*** ENTRIES PROVIDED ***
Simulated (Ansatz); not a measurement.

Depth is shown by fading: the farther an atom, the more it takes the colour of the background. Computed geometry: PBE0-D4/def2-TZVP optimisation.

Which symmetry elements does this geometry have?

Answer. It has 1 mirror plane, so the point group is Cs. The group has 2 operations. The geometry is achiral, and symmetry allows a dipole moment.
*** End of ENTRIES PROVIDED ***

ASSIGNED TASK:
Search the listing above for the lines with "Depth is shown" and "Which symmetry elements", then output those lines and all lines between them exactly.

RESULT:
Depth is shown by fading: the farther an atom, the more it takes the colour of the background. Computed geometry: PBE0-D4/def2-TZVP optimisation.

Which symmetry elements does this geometry have?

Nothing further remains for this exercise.